# ASSIGNMENT
Output, without alteration, the first line of the entries and each line after it, stopping with the line that contains "Method: ONCV potential, PBEsol, scalar-relativistic, made".

───

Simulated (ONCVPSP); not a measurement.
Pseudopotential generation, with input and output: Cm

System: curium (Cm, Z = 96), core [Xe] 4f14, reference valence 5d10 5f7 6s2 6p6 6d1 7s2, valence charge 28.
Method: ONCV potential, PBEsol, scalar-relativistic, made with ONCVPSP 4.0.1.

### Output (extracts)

───

# YOUR RESPONSE
Simulated (ONCVPSP); not a measurement.
Pseudopotential generation, with input and output: Cm

System: curium (Cm, Z = 96), core [Xe] 4f14, reference valence 5d10 5f7 6s2 6p6 6d1 7s2, valence charge 28.
Method: ONCV potential, PBEsol, scalar-relativistic, made with ONCVPSP 4.0.1.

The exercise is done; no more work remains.